INFORMATION SUPPLIED.
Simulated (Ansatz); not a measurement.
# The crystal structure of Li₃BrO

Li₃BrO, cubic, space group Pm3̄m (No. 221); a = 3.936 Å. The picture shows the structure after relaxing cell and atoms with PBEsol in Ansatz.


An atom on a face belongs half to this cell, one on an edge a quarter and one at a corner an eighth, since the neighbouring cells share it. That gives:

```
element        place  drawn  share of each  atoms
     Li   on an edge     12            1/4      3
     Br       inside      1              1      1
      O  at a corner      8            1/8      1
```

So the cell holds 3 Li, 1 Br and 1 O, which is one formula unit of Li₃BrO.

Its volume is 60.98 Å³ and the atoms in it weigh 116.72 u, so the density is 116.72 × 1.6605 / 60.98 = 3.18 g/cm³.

ASSIGNED TASK.
Retype the records above in full, matching each line exactly.

YOUR SOLUTION.
Simulated (Ansatz); not a measurement.
# The crystal structure of Li₃BrO

Li₃BrO, cubic, space group Pm3̄m (No. 221); a = 3.936 Å. The picture shows the structure after relaxing cell and atoms with PBEsol in Ansatz.


An atom on a face belongs half to this cell, one on an edge a quarter and one at a corner an eighth, since the neighbouring cells share it. That gives:

```
element        place  drawn  share of each  atoms
     Li   on an edge     12            1/4      3
     Br       inside      1              1      1
      O  at a corner      8            1/8      1
```

So the cell holds 3 Li, 1 Br and 1 O, which is one formula unit of Li₃BrO.

Its volume is 60.98 Å³ and the atoms in it weigh 116.72 u, so the density is 116.72 × 1.6605 / 60.98 = 3.18 g/cm³.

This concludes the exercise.